EXERCISE:
Output, word for word, the lines of this listing that fall between the line with "The structure as" and the line with "Hardware: 1 CPU thread, shared host.", counting both of those lines, and no others.

ENTRIES SHOWN:

-=-=-

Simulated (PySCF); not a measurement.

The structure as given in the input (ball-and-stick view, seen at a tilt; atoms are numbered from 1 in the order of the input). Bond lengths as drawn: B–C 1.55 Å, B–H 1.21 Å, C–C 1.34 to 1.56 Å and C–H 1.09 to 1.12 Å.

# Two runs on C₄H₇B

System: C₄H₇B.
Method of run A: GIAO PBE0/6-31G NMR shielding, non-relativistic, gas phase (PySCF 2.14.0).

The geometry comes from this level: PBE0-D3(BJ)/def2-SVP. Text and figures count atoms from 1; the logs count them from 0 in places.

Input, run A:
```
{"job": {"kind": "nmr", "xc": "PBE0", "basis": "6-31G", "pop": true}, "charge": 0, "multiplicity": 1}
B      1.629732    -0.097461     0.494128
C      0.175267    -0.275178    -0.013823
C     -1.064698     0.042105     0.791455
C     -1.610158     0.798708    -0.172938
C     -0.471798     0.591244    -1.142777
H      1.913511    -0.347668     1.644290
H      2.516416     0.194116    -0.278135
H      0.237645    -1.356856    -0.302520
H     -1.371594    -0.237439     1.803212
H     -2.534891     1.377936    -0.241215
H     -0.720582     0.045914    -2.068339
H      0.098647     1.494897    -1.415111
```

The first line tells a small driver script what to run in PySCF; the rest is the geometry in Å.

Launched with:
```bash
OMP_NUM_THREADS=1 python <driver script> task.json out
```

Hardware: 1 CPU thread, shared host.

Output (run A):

-=-=-

RESPONSE AREA:
The structure as given in the input (ball-and-stick view, seen at a tilt; atoms are numbered from 1 in the order of the input). Bond lengths as drawn: B–C 1.55 Å, B–H 1.21 Å, C–C 1.34 to 1.56 Å and C–H 1.09 to 1.12 Å.

# Two runs on C₄H₇B

System: C₄H₇B.
Method of run A: GIAO PBE0/6-31G NMR shielding, non-relativistic, gas phase (PySCF 2.14.0).

The geometry comes from this level: PBE0-D3(BJ)/def2-SVP. Text and figures count atoms from 1; the logs count them from 0 in places.

Input, run A:
```
{"job": {"kind": "nmr", "xc": "PBE0", "basis": "6-31G", "pop": true}, "charge": 0, "multiplicity": 1}
B      1.629732    -0.097461     0.494128
C      0.175267    -0.275178    -0.013823
C     -1.064698     0.042105     0.791455
C     -1.610158     0.798708    -0.172938
C     -0.471798     0.591244    -1.142777
H      1.913511    -0.347668     1.644290
H      2.516416     0.194116    -0.278135
H      0.237645    -1.356856    -0.302520
H     -1.371594    -0.237439     1.803212
H     -2.534891     1.377936    -0.241215
H     -0.720582     0.045914    -2.068339
H      0.098647     1.494897    -1.415111
```

The first line tells a small driver script what to run in PySCF; the rest is the geometry in Å.

Launched with:
```bash
OMP_NUM_THREADS=1 python <driver script> task.json out
```

Hardware: 1 CPU thread, shared host.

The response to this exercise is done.